****

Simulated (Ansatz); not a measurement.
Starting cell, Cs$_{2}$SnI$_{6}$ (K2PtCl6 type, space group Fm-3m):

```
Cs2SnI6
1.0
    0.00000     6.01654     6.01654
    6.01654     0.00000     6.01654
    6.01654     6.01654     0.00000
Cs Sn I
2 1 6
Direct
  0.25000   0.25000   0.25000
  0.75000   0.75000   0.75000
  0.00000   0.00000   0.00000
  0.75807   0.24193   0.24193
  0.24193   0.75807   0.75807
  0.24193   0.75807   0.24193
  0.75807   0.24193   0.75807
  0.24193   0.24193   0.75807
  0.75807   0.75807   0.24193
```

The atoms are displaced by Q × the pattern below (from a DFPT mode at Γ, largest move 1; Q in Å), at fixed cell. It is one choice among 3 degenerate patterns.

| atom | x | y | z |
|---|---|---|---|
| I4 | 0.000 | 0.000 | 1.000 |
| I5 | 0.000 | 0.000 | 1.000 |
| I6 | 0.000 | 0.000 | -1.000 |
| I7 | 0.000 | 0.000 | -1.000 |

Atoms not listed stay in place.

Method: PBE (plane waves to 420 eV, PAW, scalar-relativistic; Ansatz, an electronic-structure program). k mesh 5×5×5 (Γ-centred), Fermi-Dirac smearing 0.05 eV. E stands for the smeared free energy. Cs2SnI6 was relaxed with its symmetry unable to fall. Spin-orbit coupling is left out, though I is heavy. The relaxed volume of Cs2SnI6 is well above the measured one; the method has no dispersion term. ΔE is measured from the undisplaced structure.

****

Copy all the entries exactly.

RESPONSE AREA >>
Simulated (Ansatz); not a measurement.
Starting cell, Cs$_{2}$SnI$_{6}$ (K2PtCl6 type, space group Fm-3m):

```
Cs2SnI6
1.0
    0.00000     6.01654     6.01654
    6.01654     0.00000     6.01654
    6.01654     6.01654     0.00000
Cs Sn I
2 1 6
Direct
  0.25000   0.25000   0.25000
  0.75000   0.75000   0.75000
  0.00000   0.00000   0.00000
  0.75807   0.24193   0.24193
  0.24193   0.75807   0.75807
  0.24193   0.75807   0.24193
  0.75807   0.24193   0.75807
  0.24193   0.24193   0.75807
  0.75807   0.75807   0.24193
```

The atoms are displaced by Q × the pattern below (from a DFPT mode at Γ, largest move 1; Q in Å), at fixed cell. It is one choice among 3 degenerate patterns.

| atom | x | y | z |
|---|---|---|---|
| I4 | 0.000 | 0.000 | 1.000 |
| I5 | 0.000 | 0.000 | 1.000 |
| I6 | 0.000 | 0.000 | -1.000 |
| I7 | 0.000 | 0.000 | -1.000 |

Atoms not listed stay in place.

Method: PBE (plane waves to 420 eV, PAW, scalar-relativistic; Ansatz, an electronic-structure program). k mesh 5×5×5 (Γ-centred), Fermi-Dirac smearing 0.05 eV. E stands for the smeared free energy. Cs2SnI6 was relaxed with its symmetry unable to fall. Spin-orbit coupling is left out, though I is heavy. The relaxed volume of Cs2SnI6 is well above the measured one; the method has no dispersion term. ΔE is measured from the undisplaced structure.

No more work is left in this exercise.